(Data extract)

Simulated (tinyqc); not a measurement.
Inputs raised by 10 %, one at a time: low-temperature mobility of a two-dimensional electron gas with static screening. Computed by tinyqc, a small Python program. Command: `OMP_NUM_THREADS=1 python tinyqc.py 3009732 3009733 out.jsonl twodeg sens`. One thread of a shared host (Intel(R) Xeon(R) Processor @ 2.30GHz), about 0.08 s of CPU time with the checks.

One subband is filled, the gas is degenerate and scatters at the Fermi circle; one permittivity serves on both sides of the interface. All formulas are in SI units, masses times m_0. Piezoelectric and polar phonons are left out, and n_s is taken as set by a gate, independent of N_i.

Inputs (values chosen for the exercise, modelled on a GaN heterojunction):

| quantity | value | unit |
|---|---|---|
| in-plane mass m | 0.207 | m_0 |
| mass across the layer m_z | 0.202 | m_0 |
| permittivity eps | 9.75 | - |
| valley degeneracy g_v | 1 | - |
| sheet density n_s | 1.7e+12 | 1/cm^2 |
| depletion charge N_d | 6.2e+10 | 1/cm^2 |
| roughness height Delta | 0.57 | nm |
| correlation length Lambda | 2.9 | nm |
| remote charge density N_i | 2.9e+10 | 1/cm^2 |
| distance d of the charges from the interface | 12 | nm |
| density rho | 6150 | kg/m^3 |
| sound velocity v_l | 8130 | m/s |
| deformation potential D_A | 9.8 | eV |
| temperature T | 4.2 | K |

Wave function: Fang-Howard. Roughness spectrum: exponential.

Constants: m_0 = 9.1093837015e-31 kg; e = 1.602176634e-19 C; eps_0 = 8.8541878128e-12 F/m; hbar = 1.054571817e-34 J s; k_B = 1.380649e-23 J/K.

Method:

(End Data extract)

Action item: Restate the records, all of them, precisely as written.

Written solution:
Simulated (tinyqc); not a measurement.
Inputs raised by 10 %, one at a time: low-temperature mobility of a two-dimensional electron gas with static screening. Computed by tinyqc, a small Python program. Command: `OMP_NUM_THREADS=1 python tinyqc.py 3009732 3009733 out.jsonl twodeg sens`. One thread of a shared host (Intel(R) Xeon(R) Processor @ 2.30GHz), about 0.08 s of CPU time with the checks.

One subband is filled, the gas is degenerate and scatters at the Fermi circle; one permittivity serves on both sides of the interface. All formulas are in SI units, masses times m_0. Piezoelectric and polar phonons are left out, and n_s is taken as set by a gate, independent of N_i.

Inputs (values chosen for the exercise, modelled on a GaN heterojunction):

| quantity | value | unit |
|---|---|---|
| in-plane mass m | 0.207 | m_0 |
| mass across the layer m_z | 0.202 | m_0 |
| permittivity eps | 9.75 | - |
| valley degeneracy g_v | 1 | - |
| sheet density n_s | 1.7e+12 | 1/cm^2 |
| depletion charge N_d | 6.2e+10 | 1/cm^2 |
| roughness height Delta | 0.57 | nm |
| correlation length Lambda | 2.9 | nm |
| remote charge density N_i | 2.9e+10 | 1/cm^2 |
| distance d of the charges from the interface | 12 | nm |
| density rho | 6150 | kg/m^3 |
| sound velocity v_l | 8130 | m/s |
| deformation potential D_A | 9.8 | eV |
| temperature T | 4.2 | K |

Wave function: Fang-Howard. Roughness spectrum: exponential.

Constants: m_0 = 9.1093837015e-31 kg; e = 1.602176634e-19 C; eps_0 = 8.8541878128e-12 F/m; hbar = 1.054571817e-34 J s; k_B = 1.380649e-23 J/K.

Method:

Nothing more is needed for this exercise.